*Work task:*
Each line from the opening of the records that follow to the line with "Problem. Can the" needs to be written out exactly. Add nothing.

*Material provided:*
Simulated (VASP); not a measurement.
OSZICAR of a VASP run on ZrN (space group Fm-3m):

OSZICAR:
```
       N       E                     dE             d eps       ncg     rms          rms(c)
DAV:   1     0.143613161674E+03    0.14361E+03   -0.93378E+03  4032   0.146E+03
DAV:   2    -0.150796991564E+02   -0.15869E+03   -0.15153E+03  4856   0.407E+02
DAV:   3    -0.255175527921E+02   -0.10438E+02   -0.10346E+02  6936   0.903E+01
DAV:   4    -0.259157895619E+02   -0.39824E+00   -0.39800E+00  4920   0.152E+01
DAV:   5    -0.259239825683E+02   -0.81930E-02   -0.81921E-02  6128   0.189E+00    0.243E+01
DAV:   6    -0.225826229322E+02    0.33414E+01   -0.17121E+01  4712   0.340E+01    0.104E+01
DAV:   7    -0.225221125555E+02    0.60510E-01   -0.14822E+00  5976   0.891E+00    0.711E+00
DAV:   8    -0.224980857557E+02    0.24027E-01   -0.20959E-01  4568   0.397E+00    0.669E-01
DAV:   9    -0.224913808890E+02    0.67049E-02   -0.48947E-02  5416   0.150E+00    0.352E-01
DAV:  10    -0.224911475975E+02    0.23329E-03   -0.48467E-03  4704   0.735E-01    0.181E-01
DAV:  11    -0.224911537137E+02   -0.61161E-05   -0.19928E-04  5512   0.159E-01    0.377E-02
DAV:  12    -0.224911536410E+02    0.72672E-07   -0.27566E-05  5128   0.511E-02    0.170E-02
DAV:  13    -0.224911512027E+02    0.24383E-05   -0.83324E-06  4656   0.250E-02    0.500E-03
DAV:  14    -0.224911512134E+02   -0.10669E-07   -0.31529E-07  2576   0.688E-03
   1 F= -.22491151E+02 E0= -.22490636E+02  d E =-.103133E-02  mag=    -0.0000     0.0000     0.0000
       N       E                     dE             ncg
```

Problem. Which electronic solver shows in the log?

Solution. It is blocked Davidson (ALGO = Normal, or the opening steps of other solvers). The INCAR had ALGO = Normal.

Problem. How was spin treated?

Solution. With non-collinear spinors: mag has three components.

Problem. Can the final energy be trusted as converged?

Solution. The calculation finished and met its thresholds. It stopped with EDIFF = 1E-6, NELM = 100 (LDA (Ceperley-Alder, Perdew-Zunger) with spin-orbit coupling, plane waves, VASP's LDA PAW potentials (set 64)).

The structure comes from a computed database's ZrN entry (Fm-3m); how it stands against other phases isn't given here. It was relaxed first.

*Answer box:*
Simulated (VASP); not a measurement.
OSZICAR of a VASP run on ZrN (space group Fm-3m):

OSZICAR:
```
       N       E                     dE             d eps       ncg     rms          rms(c)
DAV:   1     0.143613161674E+03    0.14361E+03   -0.93378E+03  4032   0.146E+03
DAV:   2    -0.150796991564E+02   -0.15869E+03   -0.15153E+03  4856   0.407E+02
DAV:   3    -0.255175527921E+02   -0.10438E+02   -0.10346E+02  6936   0.903E+01
DAV:   4    -0.259157895619E+02   -0.39824E+00   -0.39800E+00  4920   0.152E+01
DAV:   5    -0.259239825683E+02   -0.81930E-02   -0.81921E-02  6128   0.189E+00    0.243E+01
DAV:   6    -0.225826229322E+02    0.33414E+01   -0.17121E+01  4712   0.340E+01    0.104E+01
DAV:   7    -0.225221125555E+02    0.60510E-01   -0.14822E+00  5976   0.891E+00    0.711E+00
DAV:   8    -0.224980857557E+02    0.24027E-01   -0.20959E-01  4568   0.397E+00    0.669E-01
DAV:   9    -0.224913808890E+02    0.67049E-02   -0.48947E-02  5416   0.150E+00    0.352E-01
DAV:  10    -0.224911475975E+02    0.23329E-03   -0.48467E-03  4704   0.735E-01    0.181E-01
DAV:  11    -0.224911537137E+02   -0.61161E-05   -0.19928E-04  5512   0.159E-01    0.377E-02
DAV:  12    -0.224911536410E+02    0.72672E-07   -0.27566E-05  5128   0.511E-02    0.170E-02
DAV:  13    -0.224911512027E+02    0.24383E-05   -0.83324E-06  4656   0.250E-02    0.500E-03
DAV:  14    -0.224911512134E+02   -0.10669E-07   -0.31529E-07  2576   0.688E-03
   1 F= -.22491151E+02 E0= -.22490636E+02  d E =-.103133E-02  mag=    -0.0000     0.0000     0.0000
       N       E                     dE             ncg
```

Problem. Which electronic solver shows in the log?

Solution. It is blocked Davidson (ALGO = Normal, or the opening steps of other solvers). The INCAR had ALGO = Normal.

Problem. How was spin treated?

Solution. With non-collinear spinors: mag has three components.

Problem. Can the final energy be trusted as converged?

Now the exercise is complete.